## Work instruction
Give the listing again in full, exactly as written.

[[ Data excerpts open ]]

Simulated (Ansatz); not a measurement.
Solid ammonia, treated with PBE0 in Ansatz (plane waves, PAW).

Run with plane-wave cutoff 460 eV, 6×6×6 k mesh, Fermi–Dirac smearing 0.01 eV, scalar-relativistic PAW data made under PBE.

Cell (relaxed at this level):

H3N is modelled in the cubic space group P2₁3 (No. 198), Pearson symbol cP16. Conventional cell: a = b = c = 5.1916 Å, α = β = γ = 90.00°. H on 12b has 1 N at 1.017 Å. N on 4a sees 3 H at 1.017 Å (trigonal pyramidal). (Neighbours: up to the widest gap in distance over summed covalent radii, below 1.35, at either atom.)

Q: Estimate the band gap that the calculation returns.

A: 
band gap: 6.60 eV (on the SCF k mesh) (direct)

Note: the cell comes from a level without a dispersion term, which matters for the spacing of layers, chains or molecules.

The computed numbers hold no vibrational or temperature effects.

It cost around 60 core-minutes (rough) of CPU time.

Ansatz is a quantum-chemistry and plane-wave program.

[[ Data excerpts closed ]]

## Written solution
Simulated (Ansatz); not a measurement.
Solid ammonia, treated with PBE0 in Ansatz (plane waves, PAW).

Run with plane-wave cutoff 460 eV, 6×6×6 k mesh, Fermi–Dirac smearing 0.01 eV, scalar-relativistic PAW data made under PBE.

Cell (relaxed at this level):

H3N is modelled in the cubic space group P2₁3 (No. 198), Pearson symbol cP16. Conventional cell: a = b = c = 5.1916 Å, α = β = γ = 90.00°. H on 12b has 1 N at 1.017 Å. N on 4a sees 3 H at 1.017 Å (trigonal pyramidal). (Neighbours: up to the widest gap in distance over summed covalent radii, below 1.35, at either atom.)

Q: Estimate the band gap that the calculation returns.

A: 
band gap: 6.60 eV (on the SCF k mesh) (direct)

Note: the cell comes from a level without a dispersion term, which matters for the spacing of layers, chains or molecules.

The computed numbers hold no vibrational or temperature effects.

It cost around 60 core-minutes (rough) of CPU time.

Ansatz is a quantum-chemistry and plane-wave program.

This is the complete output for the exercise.